-- Records shown --
++++++++++++++++++++
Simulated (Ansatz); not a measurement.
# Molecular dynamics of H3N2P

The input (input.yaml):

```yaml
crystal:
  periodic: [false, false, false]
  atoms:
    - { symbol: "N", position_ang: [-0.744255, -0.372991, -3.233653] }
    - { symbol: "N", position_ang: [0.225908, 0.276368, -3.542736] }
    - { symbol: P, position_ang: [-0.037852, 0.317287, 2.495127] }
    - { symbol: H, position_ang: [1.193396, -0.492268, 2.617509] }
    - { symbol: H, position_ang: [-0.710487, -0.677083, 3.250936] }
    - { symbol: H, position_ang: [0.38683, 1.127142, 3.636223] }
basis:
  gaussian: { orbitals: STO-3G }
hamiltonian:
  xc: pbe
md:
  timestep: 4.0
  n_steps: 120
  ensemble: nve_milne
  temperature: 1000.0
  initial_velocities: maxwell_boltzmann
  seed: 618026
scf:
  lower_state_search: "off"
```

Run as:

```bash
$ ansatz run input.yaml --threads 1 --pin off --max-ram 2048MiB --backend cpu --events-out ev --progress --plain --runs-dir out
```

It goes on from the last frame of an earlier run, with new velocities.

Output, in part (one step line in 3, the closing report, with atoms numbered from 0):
++++++++++++++++++++

-- Task item --
Repeat, word for word, the lines from the start of the records to the line that contains "It goes on from", both of them included, and no others.

-- Your solution --
Simulated (Ansatz); not a measurement.
# Molecular dynamics of H3N2P

The input (input.yaml):

```yaml
crystal:
  periodic: [false, false, false]
  atoms:
    - { symbol: "N", position_ang: [-0.744255, -0.372991, -3.233653] }
    - { symbol: "N", position_ang: [0.225908, 0.276368, -3.542736] }
    - { symbol: P, position_ang: [-0.037852, 0.317287, 2.495127] }
    - { symbol: H, position_ang: [1.193396, -0.492268, 2.617509] }
    - { symbol: H, position_ang: [-0.710487, -0.677083, 3.250936] }
    - { symbol: H, position_ang: [0.38683, 1.127142, 3.636223] }
basis:
  gaussian: { orbitals: STO-3G }
hamiltonian:
  xc: pbe
md:
  timestep: 4.0
  n_steps: 120
  ensemble: nve_milne
  temperature: 1000.0
  initial_velocities: maxwell_boltzmann
  seed: 618026
scf:
  lower_state_search: "off"
```

Run as:

```bash
$ ansatz run input.yaml --threads 1 --pin off --max-ram 2048MiB --backend cpu --events-out ev --progress --plain --runs-dir out
```

It goes on from the last frame of an earlier run, with new velocities.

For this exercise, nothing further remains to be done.